(BRIEF) The lines from the start of the records through the one containing "# From one set" are to be transcribed exactly, and nothing else.

(SUPPLIED MATERIAL begins)

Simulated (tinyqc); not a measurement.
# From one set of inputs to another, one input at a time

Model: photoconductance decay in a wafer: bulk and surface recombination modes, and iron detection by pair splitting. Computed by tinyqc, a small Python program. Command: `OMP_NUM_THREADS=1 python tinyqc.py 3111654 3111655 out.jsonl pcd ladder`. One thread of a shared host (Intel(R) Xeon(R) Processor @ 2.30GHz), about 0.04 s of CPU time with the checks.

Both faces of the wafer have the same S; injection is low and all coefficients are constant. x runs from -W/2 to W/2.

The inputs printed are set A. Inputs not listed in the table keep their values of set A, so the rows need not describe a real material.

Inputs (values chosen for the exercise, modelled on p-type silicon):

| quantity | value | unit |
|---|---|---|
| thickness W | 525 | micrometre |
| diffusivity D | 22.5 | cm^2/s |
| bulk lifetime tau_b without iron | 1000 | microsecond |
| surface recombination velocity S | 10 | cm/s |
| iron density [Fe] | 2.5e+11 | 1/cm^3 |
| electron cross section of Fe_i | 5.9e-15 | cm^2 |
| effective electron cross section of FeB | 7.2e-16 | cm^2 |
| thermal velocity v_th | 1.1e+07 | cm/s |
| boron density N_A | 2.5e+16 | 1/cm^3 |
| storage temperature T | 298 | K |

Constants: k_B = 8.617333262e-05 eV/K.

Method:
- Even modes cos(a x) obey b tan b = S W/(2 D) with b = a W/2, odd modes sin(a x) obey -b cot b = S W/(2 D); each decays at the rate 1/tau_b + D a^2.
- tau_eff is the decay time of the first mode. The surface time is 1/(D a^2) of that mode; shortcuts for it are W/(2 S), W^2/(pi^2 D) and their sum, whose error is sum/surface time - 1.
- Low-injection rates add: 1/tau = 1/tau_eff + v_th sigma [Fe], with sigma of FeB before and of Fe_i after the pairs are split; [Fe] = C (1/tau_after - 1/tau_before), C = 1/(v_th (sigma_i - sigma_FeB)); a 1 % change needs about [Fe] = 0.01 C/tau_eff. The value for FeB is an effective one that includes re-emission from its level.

(SUPPLIED MATERIAL ends)

(EXERCISE ANSWER)
Simulated (tinyqc); not a measurement.
# From one set of inputs to another, one input at a time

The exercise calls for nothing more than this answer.